BRIEF:
Please repeat all the entries. Nothing may differ.

══════

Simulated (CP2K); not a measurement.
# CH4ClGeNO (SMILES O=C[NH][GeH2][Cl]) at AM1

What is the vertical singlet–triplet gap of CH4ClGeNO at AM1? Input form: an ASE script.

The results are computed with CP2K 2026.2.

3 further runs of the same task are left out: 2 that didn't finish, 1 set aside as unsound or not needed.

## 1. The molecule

══════

EXERCISE SOLUTION:
Simulated (CP2K); not a measurement.
# CH4ClGeNO (SMILES O=C[NH][GeH2][Cl]) at AM1

What is the vertical singlet–triplet gap of CH4ClGeNO at AM1? Input form: an ASE script.

The results are computed with CP2K 2026.2.

3 further runs of the same task are left out: 2 that didn't finish, 1 set aside as unsound or not needed.

## 1. The molecule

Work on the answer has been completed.